■ REQUIREMENT:
Give the records again, every one, exactly.

■ DATA EXTRACT:
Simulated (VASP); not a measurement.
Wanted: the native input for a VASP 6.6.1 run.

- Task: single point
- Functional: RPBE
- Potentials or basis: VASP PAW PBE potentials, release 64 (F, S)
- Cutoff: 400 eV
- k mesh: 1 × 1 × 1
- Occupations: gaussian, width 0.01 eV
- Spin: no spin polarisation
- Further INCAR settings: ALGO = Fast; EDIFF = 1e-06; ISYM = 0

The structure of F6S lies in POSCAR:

■ EXERCISE ANSWER:
Simulated (VASP); not a measurement.
Wanted: the native input for a VASP 6.6.1 run.

- Task: single point
- Functional: RPBE
- Potentials or basis: VASP PAW PBE potentials, release 64 (F, S)
- Cutoff: 400 eV
- k mesh: 1 × 1 × 1
- Occupations: gaussian, width 0.01 eV
- Spin: no spin polarisation
- Further INCAR settings: ALGO = Fast; EDIFF = 1e-06; ISYM = 0

The structure of F6S lies in POSCAR:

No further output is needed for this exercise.